● SUPPLIED RECORDS
************
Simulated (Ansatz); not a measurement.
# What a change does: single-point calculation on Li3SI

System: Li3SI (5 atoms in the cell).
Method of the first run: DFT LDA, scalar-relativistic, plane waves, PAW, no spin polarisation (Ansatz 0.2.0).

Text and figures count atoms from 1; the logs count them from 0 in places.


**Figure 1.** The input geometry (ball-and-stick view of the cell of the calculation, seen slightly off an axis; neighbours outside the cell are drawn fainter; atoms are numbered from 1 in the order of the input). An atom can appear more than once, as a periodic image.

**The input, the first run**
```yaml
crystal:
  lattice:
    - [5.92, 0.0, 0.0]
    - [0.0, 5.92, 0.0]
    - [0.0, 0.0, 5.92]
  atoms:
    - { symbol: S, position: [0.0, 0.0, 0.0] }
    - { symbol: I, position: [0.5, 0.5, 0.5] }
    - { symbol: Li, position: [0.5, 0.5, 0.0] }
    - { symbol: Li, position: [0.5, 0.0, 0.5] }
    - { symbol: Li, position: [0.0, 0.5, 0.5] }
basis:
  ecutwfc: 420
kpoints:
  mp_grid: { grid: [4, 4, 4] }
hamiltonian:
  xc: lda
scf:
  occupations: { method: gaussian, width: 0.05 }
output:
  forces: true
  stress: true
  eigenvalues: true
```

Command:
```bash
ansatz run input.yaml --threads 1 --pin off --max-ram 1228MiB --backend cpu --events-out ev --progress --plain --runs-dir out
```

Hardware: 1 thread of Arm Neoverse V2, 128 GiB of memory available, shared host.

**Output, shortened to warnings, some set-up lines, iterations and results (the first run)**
************

● ASSIGNMENT
What is needed is an exact copy of the lines above, from the one containing "Method of the" through the one containing "Hardware: 1 thread", with nothing added.

● TASK SOLUTION
Method of the first run: DFT LDA, scalar-relativistic, plane waves, PAW, no spin polarisation (Ansatz 0.2.0).

Text and figures count atoms from 1; the logs count them from 0 in places.


**Figure 1.** The input geometry (ball-and-stick view of the cell of the calculation, seen slightly off an axis; neighbours outside the cell are drawn fainter; atoms are numbered from 1 in the order of the input). An atom can appear more than once, as a periodic image.

**The input, the first run**
```yaml
crystal:
  lattice:
    - [5.92, 0.0, 0.0]
    - [0.0, 5.92, 0.0]
    - [0.0, 0.0, 5.92]
  atoms:
    - { symbol: S, position: [0.0, 0.0, 0.0] }
    - { symbol: I, position: [0.5, 0.5, 0.5] }
    - { symbol: Li, position: [0.5, 0.5, 0.0] }
    - { symbol: Li, position: [0.5, 0.0, 0.5] }
    - { symbol: Li, position: [0.0, 0.5, 0.5] }
basis:
  ecutwfc: 420
kpoints:
  mp_grid: { grid: [4, 4, 4] }
hamiltonian:
  xc: lda
scf:
  occupations: { method: gaussian, width: 0.05 }
output:
  forces: true
  stress: true
  eigenvalues: true
```

Command:
```bash
ansatz run input.yaml --threads 1 --pin off --max-ram 1228MiB --backend cpu --events-out ev --progress --plain --runs-dir out
```

Hardware: 1 thread of Arm Neoverse V2, 128 GiB of memory available, shared host.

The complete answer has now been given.